▶ [REQUIRED ACTION] Exact reproduction of the following data is required.

▶ [PROVIDED MATERIAL]
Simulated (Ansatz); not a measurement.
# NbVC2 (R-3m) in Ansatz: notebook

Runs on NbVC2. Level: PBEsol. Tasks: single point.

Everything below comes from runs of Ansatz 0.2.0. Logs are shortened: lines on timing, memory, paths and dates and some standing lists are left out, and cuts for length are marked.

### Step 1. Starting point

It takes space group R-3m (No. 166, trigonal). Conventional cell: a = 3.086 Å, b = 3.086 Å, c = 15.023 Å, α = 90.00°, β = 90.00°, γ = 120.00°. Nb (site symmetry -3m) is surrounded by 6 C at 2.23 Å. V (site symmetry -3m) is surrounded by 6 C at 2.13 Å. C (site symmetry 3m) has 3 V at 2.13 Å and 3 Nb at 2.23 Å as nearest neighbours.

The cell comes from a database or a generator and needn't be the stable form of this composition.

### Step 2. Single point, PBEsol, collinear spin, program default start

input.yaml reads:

▶ [YOUR SOLUTION]
Simulated (Ansatz); not a measurement.
# NbVC2 (R-3m) in Ansatz: notebook

Runs on NbVC2. Level: PBEsol. Tasks: single point.

Everything below comes from runs of Ansatz 0.2.0. Logs are shortened: lines on timing, memory, paths and dates and some standing lists are left out, and cuts for length are marked.

### Step 1. Starting point

It takes space group R-3m (No. 166, trigonal). Conventional cell: a = 3.086 Å, b = 3.086 Å, c = 15.023 Å, α = 90.00°, β = 90.00°, γ = 120.00°. Nb (site symmetry -3m) is surrounded by 6 C at 2.23 Å. V (site symmetry -3m) is surrounded by 6 C at 2.13 Å. C (site symmetry 3m) has 3 V at 2.13 Å and 3 Nb at 2.23 Å as nearest neighbours.

The cell comes from a database or a generator and needn't be the stable form of this composition.

### Step 2. Single point, PBEsol, collinear spin, program default start

input.yaml reads:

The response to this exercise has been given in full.